■ ■ ■ ■ ■

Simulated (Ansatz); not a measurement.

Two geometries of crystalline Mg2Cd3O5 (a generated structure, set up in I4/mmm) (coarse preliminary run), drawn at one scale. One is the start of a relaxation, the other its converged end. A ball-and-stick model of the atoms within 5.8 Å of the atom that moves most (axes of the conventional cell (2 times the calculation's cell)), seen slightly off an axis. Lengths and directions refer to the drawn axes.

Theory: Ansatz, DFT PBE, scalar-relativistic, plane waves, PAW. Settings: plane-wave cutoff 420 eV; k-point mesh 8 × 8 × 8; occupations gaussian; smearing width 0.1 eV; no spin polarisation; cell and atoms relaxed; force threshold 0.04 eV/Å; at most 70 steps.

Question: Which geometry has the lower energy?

■ ■ ■ ■ ■

An exact transcription of all the records is needed.

Simulated (Ansatz); not a measurement.

Two geometries of crystalline Mg2Cd3O5 (a generated structure, set up in I4/mmm) (coarse preliminary run), drawn at one scale. One is the start of a relaxation, the other its converged end. A ball-and-stick model of the atoms within 5.8 Å of the atom that moves most (axes of the conventional cell (2 times the calculation's cell)), seen slightly off an axis. Lengths and directions refer to the drawn axes.

Theory: Ansatz, DFT PBE, scalar-relativistic, plane waves, PAW. Settings: plane-wave cutoff 420 eV; k-point mesh 8 × 8 × 8; occupations gaussian; smearing width 0.1 eV; no spin polarisation; cell and atoms relaxed; force threshold 0.04 eV/Å; at most 70 steps.

Question: Which geometry has the lower energy?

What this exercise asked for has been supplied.